:::

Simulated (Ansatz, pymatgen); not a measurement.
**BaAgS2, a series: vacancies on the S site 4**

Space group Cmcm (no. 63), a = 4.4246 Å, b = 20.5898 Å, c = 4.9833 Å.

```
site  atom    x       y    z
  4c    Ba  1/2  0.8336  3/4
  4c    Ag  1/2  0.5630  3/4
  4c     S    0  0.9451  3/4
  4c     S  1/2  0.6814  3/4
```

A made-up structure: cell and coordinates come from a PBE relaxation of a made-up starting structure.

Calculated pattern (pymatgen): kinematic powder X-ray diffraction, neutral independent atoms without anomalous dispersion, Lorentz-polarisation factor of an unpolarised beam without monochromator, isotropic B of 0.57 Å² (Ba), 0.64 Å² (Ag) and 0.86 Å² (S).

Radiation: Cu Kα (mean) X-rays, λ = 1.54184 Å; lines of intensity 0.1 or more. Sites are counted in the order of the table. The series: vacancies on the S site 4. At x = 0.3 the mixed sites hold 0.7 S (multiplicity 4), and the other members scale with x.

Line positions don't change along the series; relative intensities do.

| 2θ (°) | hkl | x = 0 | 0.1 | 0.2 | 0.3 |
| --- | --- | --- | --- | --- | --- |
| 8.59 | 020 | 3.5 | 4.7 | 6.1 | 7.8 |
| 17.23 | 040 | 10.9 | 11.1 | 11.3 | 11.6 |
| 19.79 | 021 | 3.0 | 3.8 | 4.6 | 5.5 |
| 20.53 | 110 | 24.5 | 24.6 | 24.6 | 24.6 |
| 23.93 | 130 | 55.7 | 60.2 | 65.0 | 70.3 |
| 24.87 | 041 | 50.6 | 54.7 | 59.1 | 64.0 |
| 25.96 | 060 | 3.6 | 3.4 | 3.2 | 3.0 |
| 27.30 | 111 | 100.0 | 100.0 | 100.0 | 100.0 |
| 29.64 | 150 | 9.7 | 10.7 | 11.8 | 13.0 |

:::

## Work instruction
Begin at the top of the listing above and set down each line exactly. Stop after the line that contains "100.0 | 100.0 | 100.0 |".

## Solution
Simulated (Ansatz, pymatgen); not a measurement.
**BaAgS2, a series: vacancies on the S site 4**

Space group Cmcm (no. 63), a = 4.4246 Å, b = 20.5898 Å, c = 4.9833 Å.

```
site  atom    x       y    z
  4c    Ba  1/2  0.8336  3/4
  4c    Ag  1/2  0.5630  3/4
  4c     S    0  0.9451  3/4
  4c     S  1/2  0.6814  3/4
```

A made-up structure: cell and coordinates come from a PBE relaxation of a made-up starting structure.

Calculated pattern (pymatgen): kinematic powder X-ray diffraction, neutral independent atoms without anomalous dispersion, Lorentz-polarisation factor of an unpolarised beam without monochromator, isotropic B of 0.57 Å² (Ba), 0.64 Å² (Ag) and 0.86 Å² (S).

Radiation: Cu Kα (mean) X-rays, λ = 1.54184 Å; lines of intensity 0.1 or more. Sites are counted in the order of the table. The series: vacancies on the S site 4. At x = 0.3 the mixed sites hold 0.7 S (multiplicity 4), and the other members scale with x.

Line positions don't change along the series; relative intensities do.

| 2θ (°) | hkl | x = 0 | 0.1 | 0.2 | 0.3 |
| --- | --- | --- | --- | --- | --- |
| 8.59 | 020 | 3.5 | 4.7 | 6.1 | 7.8 |
| 17.23 | 040 | 10.9 | 11.1 | 11.3 | 11.6 |
| 19.79 | 021 | 3.0 | 3.8 | 4.6 | 5.5 |
| 20.53 | 110 | 24.5 | 24.6 | 24.6 | 24.6 |
| 23.93 | 130 | 55.7 | 60.2 | 65.0 | 70.3 |
| 24.87 | 041 | 50.6 | 54.7 | 59.1 | 64.0 |
| 25.96 | 060 | 3.6 | 3.4 | 3.2 | 3.0 |
| 27.30 | 111 | 100.0 | 100.0 | 100.0 | 100.0 |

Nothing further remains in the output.